★ ★ ★
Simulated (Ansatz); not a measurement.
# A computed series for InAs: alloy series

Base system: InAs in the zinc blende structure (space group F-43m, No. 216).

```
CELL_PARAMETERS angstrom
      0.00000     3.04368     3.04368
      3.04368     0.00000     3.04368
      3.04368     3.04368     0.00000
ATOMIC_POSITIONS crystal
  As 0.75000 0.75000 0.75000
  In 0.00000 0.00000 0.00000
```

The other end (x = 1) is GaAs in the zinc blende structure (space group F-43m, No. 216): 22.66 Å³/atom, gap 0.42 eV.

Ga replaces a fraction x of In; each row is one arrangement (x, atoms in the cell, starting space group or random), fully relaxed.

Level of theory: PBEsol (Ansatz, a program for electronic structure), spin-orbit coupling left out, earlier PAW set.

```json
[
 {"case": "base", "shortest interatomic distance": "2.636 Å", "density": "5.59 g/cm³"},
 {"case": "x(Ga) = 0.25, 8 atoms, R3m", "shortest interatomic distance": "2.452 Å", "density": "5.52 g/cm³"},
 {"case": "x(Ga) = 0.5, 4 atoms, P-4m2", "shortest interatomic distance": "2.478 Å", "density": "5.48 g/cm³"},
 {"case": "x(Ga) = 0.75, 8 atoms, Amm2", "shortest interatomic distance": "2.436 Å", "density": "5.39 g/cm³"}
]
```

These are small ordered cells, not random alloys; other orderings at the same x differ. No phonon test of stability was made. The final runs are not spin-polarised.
★ ★ ★

- _Work item_:
Your task is to set down only the lines that run from the opening of the listing to the line with "Ga replaces a", both ends included, each unchanged.

- _Task output_:
Simulated (Ansatz); not a measurement.
# A computed series for InAs: alloy series

Base system: InAs in the zinc blende structure (space group F-43m, No. 216).

```
CELL_PARAMETERS angstrom
      0.00000     3.04368     3.04368
      3.04368     0.00000     3.04368
      3.04368     3.04368     0.00000
ATOMIC_POSITIONS crystal
  As 0.75000 0.75000 0.75000
  In 0.00000 0.00000 0.00000
```

The other end (x = 1) is GaAs in the zinc blende structure (space group F-43m, No. 216): 22.66 Å³/atom, gap 0.42 eV.

Ga replaces a fraction x of In; each row is one arrangement (x, atoms in the cell, starting space group or random), fully relaxed.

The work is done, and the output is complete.